### RECORD SET
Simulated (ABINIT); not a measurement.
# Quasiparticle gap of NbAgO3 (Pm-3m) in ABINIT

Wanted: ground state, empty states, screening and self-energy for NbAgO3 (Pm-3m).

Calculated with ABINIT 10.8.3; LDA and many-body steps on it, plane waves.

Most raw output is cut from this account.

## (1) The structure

### ACTION ITEM
Reproduce the material word for word. Leave nothing out.

### WRITTEN SOLUTION
Simulated (ABINIT); not a measurement.
# Quasiparticle gap of NbAgO3 (Pm-3m) in ABINIT

Wanted: ground state, empty states, screening and self-energy for NbAgO3 (Pm-3m).

Calculated with ABINIT 10.8.3; LDA and many-body steps on it, plane waves.

Most raw output is cut from this account.

## (1) The structure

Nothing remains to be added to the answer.